▶ _Data under study_:
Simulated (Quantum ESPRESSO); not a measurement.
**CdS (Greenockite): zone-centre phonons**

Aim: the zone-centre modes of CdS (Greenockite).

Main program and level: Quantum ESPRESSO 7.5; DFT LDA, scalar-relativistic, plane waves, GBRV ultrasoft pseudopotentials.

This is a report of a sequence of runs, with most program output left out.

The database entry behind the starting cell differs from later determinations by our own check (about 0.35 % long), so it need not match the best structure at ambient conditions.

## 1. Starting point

▶ _Required action_:
Once the records are read, print each of them exactly as written.

▶ _Answer section_:
Simulated (Quantum ESPRESSO); not a measurement.
**CdS (Greenockite): zone-centre phonons**

Aim: the zone-centre modes of CdS (Greenockite).

Main program and level: Quantum ESPRESSO 7.5; DFT LDA, scalar-relativistic, plane waves, GBRV ultrasoft pseudopotentials.

This is a report of a sequence of runs, with most program output left out.

The database entry behind the starting cell differs from later determinations by our own check (about 0.35 % long), so it need not match the best structure at ambient conditions.

## 1. Starting point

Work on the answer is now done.